### Work instruction:
The lines to repeat are those below from the one containing "mesh | 9×9×9 |" down to the one containing "For both, limits", both included; reproduce them exactly and nothing else.

☆ ☆ ☆ ☆ ☆

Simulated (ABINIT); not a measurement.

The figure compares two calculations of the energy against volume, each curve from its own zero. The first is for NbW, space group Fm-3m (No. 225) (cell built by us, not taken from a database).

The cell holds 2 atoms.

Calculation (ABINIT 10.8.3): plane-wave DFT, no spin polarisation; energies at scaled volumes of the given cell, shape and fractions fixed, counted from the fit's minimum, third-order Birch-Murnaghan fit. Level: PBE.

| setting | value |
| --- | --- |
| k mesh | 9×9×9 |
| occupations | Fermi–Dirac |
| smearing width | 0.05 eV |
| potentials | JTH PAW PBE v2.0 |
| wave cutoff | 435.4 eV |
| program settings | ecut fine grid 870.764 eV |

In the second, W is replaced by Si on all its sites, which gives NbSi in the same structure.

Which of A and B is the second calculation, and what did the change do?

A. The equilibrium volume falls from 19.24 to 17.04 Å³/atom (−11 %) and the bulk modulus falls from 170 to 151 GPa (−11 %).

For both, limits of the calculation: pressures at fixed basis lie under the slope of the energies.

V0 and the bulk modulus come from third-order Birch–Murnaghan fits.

☆ ☆ ☆ ☆ ☆

### Task answer:
| k mesh | 9×9×9 |
| occupations | Fermi–Dirac |
| smearing width | 0.05 eV |
| potentials | JTH PAW PBE v2.0 |
| wave cutoff | 435.4 eV |
| program settings | ecut fine grid 870.764 eV |

In the second, W is replaced by Si on all its sites, which gives NbSi in the same structure.

Which of A and B is the second calculation, and what did the change do?

A. The equilibrium volume falls from 19.24 to 17.04 Å³/atom (−11 %) and the bulk modulus falls from 170 to 151 GPa (−11 %).

For both, limits of the calculation: pressures at fixed basis lie under the slope of the energies.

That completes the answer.